REQUIREMENT -> Exactly as written, copy the lines that run from the start of the data below to the line containing "Settings of every", both ends included.

GIVEN INFORMATION ->
=== Begin Enclosure ===

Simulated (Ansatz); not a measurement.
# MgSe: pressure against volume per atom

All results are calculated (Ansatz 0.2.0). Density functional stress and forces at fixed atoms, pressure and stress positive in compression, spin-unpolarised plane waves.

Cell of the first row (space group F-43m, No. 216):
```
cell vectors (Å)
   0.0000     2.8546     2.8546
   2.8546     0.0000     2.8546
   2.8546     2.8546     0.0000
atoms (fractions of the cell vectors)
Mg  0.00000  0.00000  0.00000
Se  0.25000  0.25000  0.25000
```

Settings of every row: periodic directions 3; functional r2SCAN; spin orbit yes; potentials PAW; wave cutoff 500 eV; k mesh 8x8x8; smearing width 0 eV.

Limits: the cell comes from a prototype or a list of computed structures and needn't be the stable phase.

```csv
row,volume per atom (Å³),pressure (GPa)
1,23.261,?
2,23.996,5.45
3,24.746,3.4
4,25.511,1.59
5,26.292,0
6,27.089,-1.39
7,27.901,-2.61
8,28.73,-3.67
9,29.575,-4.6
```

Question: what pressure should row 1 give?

=== End Enclosure ===

RESPONSE AREA ->
Simulated (Ansatz); not a measurement.
# MgSe: pressure against volume per atom

All results are calculated (Ansatz 0.2.0). Density functional stress and forces at fixed atoms, pressure and stress positive in compression, spin-unpolarised plane waves.

Cell of the first row (space group F-43m, No. 216):
```
cell vectors (Å)
   0.0000     2.8546     2.8546
   2.8546     0.0000     2.8546
   2.8546     2.8546     0.0000
atoms (fractions of the cell vectors)
Mg  0.00000  0.00000  0.00000
Se  0.25000  0.25000  0.25000
```

Settings of every row: periodic directions 3; functional r2SCAN; spin orbit yes; potentials PAW; wave cutoff 500 eV; k mesh 8x8x8; smearing width 0 eV.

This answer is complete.